- Opening Delimiter -

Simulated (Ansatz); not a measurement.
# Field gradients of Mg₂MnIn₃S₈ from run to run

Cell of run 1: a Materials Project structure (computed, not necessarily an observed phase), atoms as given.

- Closing Delimiter -

> _Requirement_:
Exactly as given, repeat every record above.

> _Your response_:
Simulated (Ansatz); not a measurement.
# Field gradients of Mg₂MnIn₃S₈ from run to run

Cell of run 1: a Materials Project structure (computed, not necessarily an observed phase), atoms as given.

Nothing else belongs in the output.